▶ Work instruction
Please output exactly the lines of the material from the first through the line containing "## Amorphous carbon, 512", and nothing more.

▶ Recorded information
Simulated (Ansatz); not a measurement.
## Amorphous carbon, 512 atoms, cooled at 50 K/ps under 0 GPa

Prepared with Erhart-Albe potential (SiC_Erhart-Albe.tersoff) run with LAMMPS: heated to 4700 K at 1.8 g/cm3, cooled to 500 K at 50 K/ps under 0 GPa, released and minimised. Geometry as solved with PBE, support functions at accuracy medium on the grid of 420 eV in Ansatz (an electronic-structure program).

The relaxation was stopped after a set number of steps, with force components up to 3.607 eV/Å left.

▶ Exercise answer
Simulated (Ansatz); not a measurement.
## Amorphous carbon, 512 atoms, cooled at 50 K/ps under 0 GPa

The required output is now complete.